The entries follow. Print each one exactly.

> _Extracted data_
=== Section Start ===
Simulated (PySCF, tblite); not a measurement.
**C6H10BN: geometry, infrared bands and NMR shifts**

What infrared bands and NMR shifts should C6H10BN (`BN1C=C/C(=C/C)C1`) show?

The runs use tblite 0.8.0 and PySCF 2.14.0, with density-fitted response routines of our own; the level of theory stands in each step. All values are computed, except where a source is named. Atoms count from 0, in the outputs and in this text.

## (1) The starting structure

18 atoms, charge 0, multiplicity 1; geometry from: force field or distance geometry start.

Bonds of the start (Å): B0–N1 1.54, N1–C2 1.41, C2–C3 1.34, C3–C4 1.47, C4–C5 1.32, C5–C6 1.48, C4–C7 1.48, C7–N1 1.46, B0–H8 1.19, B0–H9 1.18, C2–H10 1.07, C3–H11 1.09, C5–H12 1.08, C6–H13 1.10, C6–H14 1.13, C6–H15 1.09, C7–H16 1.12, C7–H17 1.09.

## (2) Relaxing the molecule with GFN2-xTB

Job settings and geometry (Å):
=== Section End ===

> _Answer space_
Simulated (PySCF, tblite); not a measurement.
**C6H10BN: geometry, infrared bands and NMR shifts**

What infrared bands and NMR shifts should C6H10BN (`BN1C=C/C(=C/C)C1`) show?

The runs use tblite 0.8.0 and PySCF 2.14.0, with density-fitted response routines of our own; the level of theory stands in each step. All values are computed, except where a source is named. Atoms count from 0, in the outputs and in this text.

## (1) The starting structure

18 atoms, charge 0, multiplicity 1; geometry from: force field or distance geometry start.

Bonds of the start (Å): B0–N1 1.54, N1–C2 1.41, C2–C3 1.34, C3–C4 1.47, C4–C5 1.32, C5–C6 1.48, C4–C7 1.48, C7–N1 1.46, B0–H8 1.19, B0–H9 1.18, C2–H10 1.07, C3–H11 1.09, C5–H12 1.08, C6–H13 1.10, C6–H14 1.13, C6–H15 1.09, C7–H16 1.12, C7–H17 1.09.

## (2) Relaxing the molecule with GFN2-xTB

Job settings and geometry (Å):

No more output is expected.